Brief:
Reprint the full listing exactly.

= = = =

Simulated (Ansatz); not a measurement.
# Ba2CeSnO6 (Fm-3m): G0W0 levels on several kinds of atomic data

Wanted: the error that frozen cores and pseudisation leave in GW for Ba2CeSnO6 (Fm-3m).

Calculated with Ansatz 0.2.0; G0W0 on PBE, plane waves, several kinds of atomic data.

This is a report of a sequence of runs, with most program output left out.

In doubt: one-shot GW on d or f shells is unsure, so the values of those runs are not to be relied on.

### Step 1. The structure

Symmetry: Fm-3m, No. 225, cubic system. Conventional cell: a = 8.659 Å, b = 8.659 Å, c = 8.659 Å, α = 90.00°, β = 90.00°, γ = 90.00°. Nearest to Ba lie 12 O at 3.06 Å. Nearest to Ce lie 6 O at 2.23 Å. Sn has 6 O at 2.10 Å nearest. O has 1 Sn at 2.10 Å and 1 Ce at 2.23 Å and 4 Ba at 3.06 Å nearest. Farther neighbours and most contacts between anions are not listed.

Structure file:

= = = =

Answer section:
Simulated (Ansatz); not a measurement.
# Ba2CeSnO6 (Fm-3m): G0W0 levels on several kinds of atomic data

Wanted: the error that frozen cores and pseudisation leave in GW for Ba2CeSnO6 (Fm-3m).

Calculated with Ansatz 0.2.0; G0W0 on PBE, plane waves, several kinds of atomic data.

This is a report of a sequence of runs, with most program output left out.

In doubt: one-shot GW on d or f shells is unsure, so the values of those runs are not to be relied on.

### Step 1. The structure

Symmetry: Fm-3m, No. 225, cubic system. Conventional cell: a = 8.659 Å, b = 8.659 Å, c = 8.659 Å, α = 90.00°, β = 90.00°, γ = 90.00°. Nearest to Ba lie 12 O at 3.06 Å. Nearest to Ce lie 6 O at 2.23 Å. Sn has 6 O at 2.10 Å nearest. O has 1 Sn at 2.10 Å and 1 Ce at 2.23 Å and 4 Ba at 3.06 Å nearest. Farther neighbours and most contacts between anions are not listed.

Structure file:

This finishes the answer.